Starting at the line that holds "Numerical settings: plane-wave" and stopping at the line that holds "Spin–orbit coupling is", restate the records below word for word, with both of those lines included.

'''

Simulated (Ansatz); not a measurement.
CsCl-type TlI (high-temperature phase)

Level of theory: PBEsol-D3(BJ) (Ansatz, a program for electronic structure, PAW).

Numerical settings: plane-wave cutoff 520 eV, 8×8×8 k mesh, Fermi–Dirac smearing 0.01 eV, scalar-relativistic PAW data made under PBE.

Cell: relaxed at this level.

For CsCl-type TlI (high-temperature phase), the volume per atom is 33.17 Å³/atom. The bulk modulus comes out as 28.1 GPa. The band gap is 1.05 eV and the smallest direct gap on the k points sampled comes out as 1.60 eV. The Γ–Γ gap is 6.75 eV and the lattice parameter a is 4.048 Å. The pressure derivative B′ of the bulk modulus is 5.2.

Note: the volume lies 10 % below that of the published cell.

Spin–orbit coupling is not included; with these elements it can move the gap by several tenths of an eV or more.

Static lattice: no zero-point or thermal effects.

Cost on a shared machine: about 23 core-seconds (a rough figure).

'''

■ **EXERCISE ANSWER**
Numerical settings: plane-wave cutoff 520 eV, 8×8×8 k mesh, Fermi–Dirac smearing 0.01 eV, scalar-relativistic PAW data made under PBE.

Cell: relaxed at this level.

For CsCl-type TlI (high-temperature phase), the volume per atom is 33.17 Å³/atom. The bulk modulus comes out as 28.1 GPa. The band gap is 1.05 eV and the smallest direct gap on the k points sampled comes out as 1.60 eV. The Γ–Γ gap is 6.75 eV and the lattice parameter a is 4.048 Å. The pressure derivative B′ of the bulk modulus is 5.2.

Note: the volume lies 10 % below that of the published cell.

Spin–orbit coupling is not included; with these elements it can move the gap by several tenths of an eV or more.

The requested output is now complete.